RECORD SET >>
________________
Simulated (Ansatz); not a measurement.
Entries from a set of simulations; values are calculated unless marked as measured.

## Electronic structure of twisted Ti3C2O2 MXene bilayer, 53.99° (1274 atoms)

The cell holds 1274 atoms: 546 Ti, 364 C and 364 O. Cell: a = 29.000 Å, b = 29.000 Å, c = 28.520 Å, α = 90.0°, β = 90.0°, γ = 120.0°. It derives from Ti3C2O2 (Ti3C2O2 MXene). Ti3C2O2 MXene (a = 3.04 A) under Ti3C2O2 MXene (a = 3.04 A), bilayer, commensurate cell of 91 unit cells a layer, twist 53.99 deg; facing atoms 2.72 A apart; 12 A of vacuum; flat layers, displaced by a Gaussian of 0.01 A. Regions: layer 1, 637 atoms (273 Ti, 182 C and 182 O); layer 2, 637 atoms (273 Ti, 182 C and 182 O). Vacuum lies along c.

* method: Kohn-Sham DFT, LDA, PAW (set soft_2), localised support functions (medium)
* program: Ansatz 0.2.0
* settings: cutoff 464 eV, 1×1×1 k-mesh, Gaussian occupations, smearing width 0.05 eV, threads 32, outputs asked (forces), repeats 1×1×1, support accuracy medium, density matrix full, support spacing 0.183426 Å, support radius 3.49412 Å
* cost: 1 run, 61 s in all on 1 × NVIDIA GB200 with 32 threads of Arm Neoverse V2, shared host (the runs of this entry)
________________

REQUIRED ACTION >> Retype exactly the lines from the start of the entries through the one with "## Electronic structure"; include both ends.

RESULT >>
Simulated (Ansatz); not a measurement.
Entries from a set of simulations; values are calculated unless marked as measured.

## Electronic structure of twisted Ti3C2O2 MXene bilayer, 53.99° (1274 atoms)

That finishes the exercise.